(EXTRACTED DATA begins)
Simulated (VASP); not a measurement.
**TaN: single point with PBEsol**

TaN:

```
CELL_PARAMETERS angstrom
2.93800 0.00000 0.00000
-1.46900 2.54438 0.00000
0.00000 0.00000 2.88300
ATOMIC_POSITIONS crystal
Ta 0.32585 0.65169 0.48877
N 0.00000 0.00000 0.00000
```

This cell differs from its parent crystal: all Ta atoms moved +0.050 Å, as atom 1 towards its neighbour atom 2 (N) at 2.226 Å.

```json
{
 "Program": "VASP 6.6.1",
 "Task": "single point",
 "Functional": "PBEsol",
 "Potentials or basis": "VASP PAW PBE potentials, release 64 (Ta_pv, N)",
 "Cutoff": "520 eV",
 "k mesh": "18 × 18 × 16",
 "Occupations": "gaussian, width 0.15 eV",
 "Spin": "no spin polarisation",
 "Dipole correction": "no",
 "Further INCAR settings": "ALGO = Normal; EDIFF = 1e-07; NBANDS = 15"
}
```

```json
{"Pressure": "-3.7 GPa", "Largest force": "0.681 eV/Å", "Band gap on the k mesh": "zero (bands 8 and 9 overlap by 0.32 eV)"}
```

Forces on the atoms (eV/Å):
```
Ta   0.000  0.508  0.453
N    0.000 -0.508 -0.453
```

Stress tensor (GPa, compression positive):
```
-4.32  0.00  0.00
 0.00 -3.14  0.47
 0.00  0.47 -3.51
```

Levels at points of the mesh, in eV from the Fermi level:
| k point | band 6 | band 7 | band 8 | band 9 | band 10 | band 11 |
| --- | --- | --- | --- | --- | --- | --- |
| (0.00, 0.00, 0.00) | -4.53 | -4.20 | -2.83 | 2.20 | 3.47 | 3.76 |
(EXTRACTED DATA ends)

__ASSIGNED TASK__
Your response must consist of every line above, reproduced exactly.

__TASK RESPONSE__
Simulated (VASP); not a measurement.
**TaN: single point with PBEsol**

TaN:

```
CELL_PARAMETERS angstrom
2.93800 0.00000 0.00000
-1.46900 2.54438 0.00000
0.00000 0.00000 2.88300
ATOMIC_POSITIONS crystal
Ta 0.32585 0.65169 0.48877
N 0.00000 0.00000 0.00000
```

This cell differs from its parent crystal: all Ta atoms moved +0.050 Å, as atom 1 towards its neighbour atom 2 (N) at 2.226 Å.

```json
{
 "Program": "VASP 6.6.1",
 "Task": "single point",
 "Functional": "PBEsol",
 "Potentials or basis": "VASP PAW PBE potentials, release 64 (Ta_pv, N)",
 "Cutoff": "520 eV",
 "k mesh": "18 × 18 × 16",
 "Occupations": "gaussian, width 0.15 eV",
 "Spin": "no spin polarisation",
 "Dipole correction": "no",
 "Further INCAR settings": "ALGO = Normal; EDIFF = 1e-07; NBANDS = 15"
}
```

```json
{"Pressure": "-3.7 GPa", "Largest force": "0.681 eV/Å", "Band gap on the k mesh": "zero (bands 8 and 9 overlap by 0.32 eV)"}
```

Forces on the atoms (eV/Å):
```
Ta   0.000  0.508  0.453
N    0.000 -0.508 -0.453
```

Stress tensor (GPa, compression positive):
```
-4.32  0.00  0.00
 0.00 -3.14  0.47
 0.00  0.47 -3.51
```

Levels at points of the mesh, in eV from the Fermi level:
| k point | band 6 | band 7 | band 8 | band 9 | band 10 | band 11 |
| --- | --- | --- | --- | --- | --- | --- |
| (0.00, 0.00, 0.00) | -4.53 | -4.20 | -2.83 | 2.20 | 3.47 | 3.76 |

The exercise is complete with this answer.